### Requirement
Return exactly and only these lines: the first of the listing through the one containing "is not named.".

### Information supplied
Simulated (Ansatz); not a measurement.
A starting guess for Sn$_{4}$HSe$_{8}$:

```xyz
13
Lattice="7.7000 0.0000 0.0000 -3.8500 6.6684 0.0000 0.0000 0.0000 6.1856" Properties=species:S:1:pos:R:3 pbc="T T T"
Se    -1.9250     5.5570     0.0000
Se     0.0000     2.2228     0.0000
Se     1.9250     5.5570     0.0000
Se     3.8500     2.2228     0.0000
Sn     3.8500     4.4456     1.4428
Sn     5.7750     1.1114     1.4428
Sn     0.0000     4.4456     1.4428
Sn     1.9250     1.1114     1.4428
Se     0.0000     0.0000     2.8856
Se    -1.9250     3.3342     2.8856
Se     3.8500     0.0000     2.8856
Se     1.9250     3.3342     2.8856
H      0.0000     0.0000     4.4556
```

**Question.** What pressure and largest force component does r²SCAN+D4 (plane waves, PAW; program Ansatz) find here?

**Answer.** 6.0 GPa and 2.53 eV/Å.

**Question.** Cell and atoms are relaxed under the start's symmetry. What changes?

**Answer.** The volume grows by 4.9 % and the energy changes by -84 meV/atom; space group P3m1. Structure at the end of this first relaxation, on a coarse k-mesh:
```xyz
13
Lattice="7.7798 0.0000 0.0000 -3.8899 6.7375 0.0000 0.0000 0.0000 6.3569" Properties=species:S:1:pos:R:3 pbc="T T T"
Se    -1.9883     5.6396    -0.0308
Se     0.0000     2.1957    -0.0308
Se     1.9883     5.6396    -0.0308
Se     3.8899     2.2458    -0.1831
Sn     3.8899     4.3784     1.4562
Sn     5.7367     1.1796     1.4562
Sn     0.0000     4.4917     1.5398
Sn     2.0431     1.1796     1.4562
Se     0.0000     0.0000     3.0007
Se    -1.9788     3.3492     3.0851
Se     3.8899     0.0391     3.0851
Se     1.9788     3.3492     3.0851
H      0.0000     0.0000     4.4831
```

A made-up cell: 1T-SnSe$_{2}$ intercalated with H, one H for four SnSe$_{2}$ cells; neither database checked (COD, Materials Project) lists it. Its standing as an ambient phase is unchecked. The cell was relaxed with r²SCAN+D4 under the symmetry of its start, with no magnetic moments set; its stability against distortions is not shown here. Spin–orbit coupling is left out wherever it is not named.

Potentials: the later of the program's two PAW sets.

### Written solution
Simulated (Ansatz); not a measurement.
A starting guess for Sn$_{4}$HSe$_{8}$:

```xyz
13
Lattice="7.7000 0.0000 0.0000 -3.8500 6.6684 0.0000 0.0000 0.0000 6.1856" Properties=species:S:1:pos:R:3 pbc="T T T"
Se    -1.9250     5.5570     0.0000
Se     0.0000     2.2228     0.0000
Se     1.9250     5.5570     0.0000
Se     3.8500     2.2228     0.0000
Sn     3.8500     4.4456     1.4428
Sn     5.7750     1.1114     1.4428
Sn     0.0000     4.4456     1.4428
Sn     1.9250     1.1114     1.4428
Se     0.0000     0.0000     2.8856
Se    -1.9250     3.3342     2.8856
Se     3.8500     0.0000     2.8856
Se     1.9250     3.3342     2.8856
H      0.0000     0.0000     4.4556
```

**Question.** What pressure and largest force component does r²SCAN+D4 (plane waves, PAW; program Ansatz) find here?

**Answer.** 6.0 GPa and 2.53 eV/Å.

**Question.** Cell and atoms are relaxed under the start's symmetry. What changes?

**Answer.** The volume grows by 4.9 % and the energy changes by -84 meV/atom; space group P3m1. Structure at the end of this first relaxation, on a coarse k-mesh:
```xyz
13
Lattice="7.7798 0.0000 0.0000 -3.8899 6.7375 0.0000 0.0000 0.0000 6.3569" Properties=species:S:1:pos:R:3 pbc="T T T"
Se    -1.9883     5.6396    -0.0308
Se     0.0000     2.1957    -0.0308
Se     1.9883     5.6396    -0.0308
Se     3.8899     2.2458    -0.1831
Sn     3.8899     4.3784     1.4562
Sn     5.7367     1.1796     1.4562
Sn     0.0000     4.4917     1.5398
Sn     2.0431     1.1796     1.4562
Se     0.0000     0.0000     3.0007
Se    -1.9788     3.3492     3.0851
Se     3.8899     0.0391     3.0851
Se     1.9788     3.3492     3.0851
H      0.0000     0.0000     4.4831
```

A made-up cell: 1T-SnSe$_{2}$ intercalated with H, one H for four SnSe$_{2}$ cells; neither database checked (COD, Materials Project) lists it. Its standing as an ambient phase is unchecked. The cell was relaxed with r²SCAN+D4 under the symmetry of its start, with no magnetic moments set; its stability against distortions is not shown here. Spin–orbit coupling is left out wherever it is not named.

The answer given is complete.